DATA SUPPLIED:
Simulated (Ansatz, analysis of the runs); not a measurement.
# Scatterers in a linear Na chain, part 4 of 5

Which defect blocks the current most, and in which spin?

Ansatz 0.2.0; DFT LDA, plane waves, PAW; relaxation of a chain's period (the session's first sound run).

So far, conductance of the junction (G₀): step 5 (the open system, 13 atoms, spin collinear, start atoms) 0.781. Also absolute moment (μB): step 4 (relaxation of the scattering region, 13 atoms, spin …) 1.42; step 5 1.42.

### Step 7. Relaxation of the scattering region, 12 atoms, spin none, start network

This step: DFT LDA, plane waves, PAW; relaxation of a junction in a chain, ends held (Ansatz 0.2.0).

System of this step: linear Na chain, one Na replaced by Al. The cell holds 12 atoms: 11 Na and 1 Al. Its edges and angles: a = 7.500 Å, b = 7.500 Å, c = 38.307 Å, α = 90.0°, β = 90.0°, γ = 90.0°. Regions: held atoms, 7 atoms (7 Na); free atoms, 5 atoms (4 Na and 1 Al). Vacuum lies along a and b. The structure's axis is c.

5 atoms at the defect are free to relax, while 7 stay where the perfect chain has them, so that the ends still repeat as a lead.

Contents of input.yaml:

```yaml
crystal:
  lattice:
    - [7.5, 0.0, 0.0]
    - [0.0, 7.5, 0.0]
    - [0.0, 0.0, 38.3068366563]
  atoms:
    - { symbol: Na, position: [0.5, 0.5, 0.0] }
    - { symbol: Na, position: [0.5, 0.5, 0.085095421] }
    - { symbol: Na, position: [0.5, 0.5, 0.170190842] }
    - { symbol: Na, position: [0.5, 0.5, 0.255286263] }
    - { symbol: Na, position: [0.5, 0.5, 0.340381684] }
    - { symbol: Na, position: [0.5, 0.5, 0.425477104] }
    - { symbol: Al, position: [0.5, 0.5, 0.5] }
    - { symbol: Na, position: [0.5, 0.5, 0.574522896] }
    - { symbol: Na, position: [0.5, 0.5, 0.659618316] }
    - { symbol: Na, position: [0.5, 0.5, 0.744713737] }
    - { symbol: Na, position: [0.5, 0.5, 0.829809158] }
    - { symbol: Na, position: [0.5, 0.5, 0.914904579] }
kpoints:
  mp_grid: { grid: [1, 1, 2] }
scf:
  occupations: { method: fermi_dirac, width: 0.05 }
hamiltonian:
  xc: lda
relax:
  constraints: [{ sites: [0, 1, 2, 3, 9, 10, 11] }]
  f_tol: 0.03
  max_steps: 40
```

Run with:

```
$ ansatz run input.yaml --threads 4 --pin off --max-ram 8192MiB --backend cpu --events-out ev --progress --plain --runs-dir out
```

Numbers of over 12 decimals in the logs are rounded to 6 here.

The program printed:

REQUIREMENT: Above are the lines; repeat exactly the ones from the line containing "So far, conductance" down to the line containing "This step: DFT", both inclusive.

WORKED SOLUTION:
So far, conductance of the junction (G₀): step 5 (the open system, 13 atoms, spin collinear, start atoms) 0.781. Also absolute moment (μB): step 4 (relaxation of the scattering region, 13 atoms, spin …) 1.42; step 5 1.42.

### Step 7. Relaxation of the scattering region, 12 atoms, spin none, start network

This step: DFT LDA, plane waves, PAW; relaxation of a junction in a chain, ends held (Ansatz 0.2.0).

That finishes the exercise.